################
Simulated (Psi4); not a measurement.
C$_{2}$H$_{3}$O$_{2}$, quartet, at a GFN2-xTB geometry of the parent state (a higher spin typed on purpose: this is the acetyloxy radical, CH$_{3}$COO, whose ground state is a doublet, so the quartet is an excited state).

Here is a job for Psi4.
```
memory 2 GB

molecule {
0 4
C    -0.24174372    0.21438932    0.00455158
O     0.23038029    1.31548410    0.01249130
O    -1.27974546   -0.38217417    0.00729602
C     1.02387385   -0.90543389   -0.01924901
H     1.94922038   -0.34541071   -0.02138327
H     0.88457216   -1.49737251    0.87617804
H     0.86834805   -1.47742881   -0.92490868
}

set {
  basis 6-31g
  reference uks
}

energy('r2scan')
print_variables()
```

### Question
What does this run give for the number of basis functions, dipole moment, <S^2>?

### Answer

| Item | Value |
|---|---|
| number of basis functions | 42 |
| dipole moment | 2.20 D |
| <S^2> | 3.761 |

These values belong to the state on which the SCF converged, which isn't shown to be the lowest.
################

# Assignment:
Give every line of the listing again. Keep each one exact.

# Answer space:
Simulated (Psi4); not a measurement.
C$_{2}$H$_{3}$O$_{2}$, quartet, at a GFN2-xTB geometry of the parent state (a higher spin typed on purpose: this is the acetyloxy radical, CH$_{3}$COO, whose ground state is a doublet, so the quartet is an excited state).

Here is a job for Psi4.
```
memory 2 GB

molecule {
0 4
C    -0.24174372    0.21438932    0.00455158
O     0.23038029    1.31548410    0.01249130
O    -1.27974546   -0.38217417    0.00729602
C     1.02387385   -0.90543389   -0.01924901
H     1.94922038   -0.34541071   -0.02138327
H     0.88457216   -1.49737251    0.87617804
H     0.86834805   -1.47742881   -0.92490868
}

set {
  basis 6-31g
  reference uks
}

energy('r2scan')
print_variables()
```

### Question
What does this run give for the number of basis functions, dipole moment, <S^2>?

### Answer

| Item | Value |
|---|---|
| number of basis functions | 42 |
| dipole moment | 2.20 D |
| <S^2> | 3.761 |

These values belong to the state on which the SCF converged, which isn't shown to be the lowest.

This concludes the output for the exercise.